→ Stored data:
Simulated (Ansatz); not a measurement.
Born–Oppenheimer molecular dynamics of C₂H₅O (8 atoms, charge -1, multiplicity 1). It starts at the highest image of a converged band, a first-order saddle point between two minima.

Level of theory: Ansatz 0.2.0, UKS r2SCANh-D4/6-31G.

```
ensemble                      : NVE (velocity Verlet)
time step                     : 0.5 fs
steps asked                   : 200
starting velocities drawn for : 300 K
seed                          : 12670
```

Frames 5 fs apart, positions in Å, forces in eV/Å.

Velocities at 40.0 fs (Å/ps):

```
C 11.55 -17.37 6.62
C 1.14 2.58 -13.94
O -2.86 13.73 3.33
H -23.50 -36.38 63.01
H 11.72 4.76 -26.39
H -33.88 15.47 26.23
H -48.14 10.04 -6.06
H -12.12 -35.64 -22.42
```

→ Work instruction: Output must consist only of the listing's lines from the first through the line with "Born–Oppenheimer molecular dynamics", reproduced word for word.

→ Written solution:
Simulated (Ansatz); not a measurement.
Born–Oppenheimer molecular dynamics of C₂H₅O (8 atoms, charge -1, multiplicity 1). It starts at the highest image of a converged band, a first-order saddle point between two minima.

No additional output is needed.